Top to bottom, output the entries that follow exactly.

◆ **Data under study**
################
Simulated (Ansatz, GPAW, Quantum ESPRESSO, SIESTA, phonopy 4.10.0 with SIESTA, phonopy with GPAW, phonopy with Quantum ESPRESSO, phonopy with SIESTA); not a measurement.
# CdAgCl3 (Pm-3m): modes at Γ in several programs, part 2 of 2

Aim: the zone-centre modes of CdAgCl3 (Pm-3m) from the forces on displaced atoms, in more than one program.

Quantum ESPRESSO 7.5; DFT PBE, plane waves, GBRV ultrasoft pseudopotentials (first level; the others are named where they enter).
################

◆ **Task response**
Simulated (Ansatz, GPAW, Quantum ESPRESSO, SIESTA, phonopy 4.10.0 with SIESTA, phonopy with GPAW, phonopy with Quantum ESPRESSO, phonopy with SIESTA); not a measurement.
# CdAgCl3 (Pm-3m): modes at Γ in several programs, part 2 of 2

Aim: the zone-centre modes of CdAgCl3 (Pm-3m) from the forces on displaced atoms, in more than one program.

Quantum ESPRESSO 7.5; DFT PBE, plane waves, GBRV ultrasoft pseudopotentials (first level; the others are named where they enter).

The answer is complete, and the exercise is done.